Work request:
When you reach the line containing "Calculated with GPAW", stop after it; until then, copy each line of the listing exactly, starting with the first.

Data listing:
= Beginning of Section =

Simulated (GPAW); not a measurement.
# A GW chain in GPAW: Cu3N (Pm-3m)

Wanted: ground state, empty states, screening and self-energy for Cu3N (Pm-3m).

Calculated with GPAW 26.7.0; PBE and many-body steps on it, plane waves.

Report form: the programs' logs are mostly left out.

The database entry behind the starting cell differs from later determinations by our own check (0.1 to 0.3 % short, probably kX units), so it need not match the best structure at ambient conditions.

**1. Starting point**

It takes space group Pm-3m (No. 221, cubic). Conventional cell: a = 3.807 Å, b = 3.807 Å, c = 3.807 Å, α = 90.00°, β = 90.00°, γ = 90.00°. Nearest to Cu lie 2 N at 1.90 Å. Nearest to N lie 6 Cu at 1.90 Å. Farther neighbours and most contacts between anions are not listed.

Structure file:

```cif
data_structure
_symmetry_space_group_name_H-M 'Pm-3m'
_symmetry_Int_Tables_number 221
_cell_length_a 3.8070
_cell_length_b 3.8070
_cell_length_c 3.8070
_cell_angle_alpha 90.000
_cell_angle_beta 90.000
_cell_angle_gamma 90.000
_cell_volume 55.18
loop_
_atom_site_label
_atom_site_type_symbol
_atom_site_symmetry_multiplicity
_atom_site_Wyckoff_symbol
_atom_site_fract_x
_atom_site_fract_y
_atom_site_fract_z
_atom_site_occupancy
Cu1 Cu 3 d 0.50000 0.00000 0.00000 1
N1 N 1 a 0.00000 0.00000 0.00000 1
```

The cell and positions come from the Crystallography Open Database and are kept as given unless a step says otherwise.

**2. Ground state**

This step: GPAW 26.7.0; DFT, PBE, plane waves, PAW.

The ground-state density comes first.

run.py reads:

= End of Section =

Exercise result:
Simulated (GPAW); not a measurement.
# A GW chain in GPAW: Cu3N (Pm-3m)

Wanted: ground state, empty states, screening and self-energy for Cu3N (Pm-3m).

Calculated with GPAW 26.7.0; PBE and many-body steps on it, plane waves.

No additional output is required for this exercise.